Return every entry exactly as it is written in the listing.

*** INFORMATION PROVIDED Section Begins ***

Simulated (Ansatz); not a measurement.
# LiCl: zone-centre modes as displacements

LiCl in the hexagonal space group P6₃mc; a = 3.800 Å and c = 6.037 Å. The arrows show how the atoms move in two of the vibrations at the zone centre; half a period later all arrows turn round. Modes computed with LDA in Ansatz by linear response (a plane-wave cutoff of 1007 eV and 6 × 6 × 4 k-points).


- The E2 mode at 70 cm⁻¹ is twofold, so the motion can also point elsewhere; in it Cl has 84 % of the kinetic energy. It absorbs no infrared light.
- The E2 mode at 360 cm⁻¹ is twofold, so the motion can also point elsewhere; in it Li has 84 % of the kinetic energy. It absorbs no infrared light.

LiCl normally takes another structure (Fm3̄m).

*** INFORMATION PROVIDED Section Ends ***

**YOUR RESPONSE:**
Simulated (Ansatz); not a measurement.
# LiCl: zone-centre modes as displacements

LiCl in the hexagonal space group P6₃mc; a = 3.800 Å and c = 6.037 Å. The arrows show how the atoms move in two of the vibrations at the zone centre; half a period later all arrows turn round. Modes computed with LDA in Ansatz by linear response (a plane-wave cutoff of 1007 eV and 6 × 6 × 4 k-points).


- The E2 mode at 70 cm⁻¹ is twofold, so the motion can also point elsewhere; in it Cl has 84 % of the kinetic energy. It absorbs no infrared light.
- The E2 mode at 360 cm⁻¹ is twofold, so the motion can also point elsewhere; in it Li has 84 % of the kinetic energy. It absorbs no infrared light.

LiCl normally takes another structure (Fm3̄m).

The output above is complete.